## BRIEF
Of the material below, only the lines from the line containing "Quantum ESPRESSO 7.5;" down to the line containing "The curvature is" belong in the answer, written out exactly.

## INFORMATION
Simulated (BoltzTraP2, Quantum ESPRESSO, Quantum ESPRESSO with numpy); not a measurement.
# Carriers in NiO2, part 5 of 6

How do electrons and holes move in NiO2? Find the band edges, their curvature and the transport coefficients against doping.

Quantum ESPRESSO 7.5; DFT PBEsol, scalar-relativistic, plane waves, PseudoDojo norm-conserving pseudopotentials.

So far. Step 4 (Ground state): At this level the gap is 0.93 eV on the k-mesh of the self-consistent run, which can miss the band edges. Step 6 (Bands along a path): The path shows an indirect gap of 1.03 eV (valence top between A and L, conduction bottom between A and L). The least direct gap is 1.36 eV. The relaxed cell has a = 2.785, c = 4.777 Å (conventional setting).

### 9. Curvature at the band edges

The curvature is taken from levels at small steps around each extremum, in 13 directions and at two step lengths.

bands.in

## WRITTEN SOLUTION
Quantum ESPRESSO 7.5; DFT PBEsol, scalar-relativistic, plane waves, PseudoDojo norm-conserving pseudopotentials.

So far. Step 4 (Ground state): At this level the gap is 0.93 eV on the k-mesh of the self-consistent run, which can miss the band edges. Step 6 (Bands along a path): The path shows an indirect gap of 1.03 eV (valence top between A and L, conduction bottom between A and L). The least direct gap is 1.36 eV. The relaxed cell has a = 2.785, c = 4.777 Å (conventional setting).

### 9. Curvature at the band edges

The curvature is taken from levels at small steps around each extremum, in 13 directions and at two step lengths.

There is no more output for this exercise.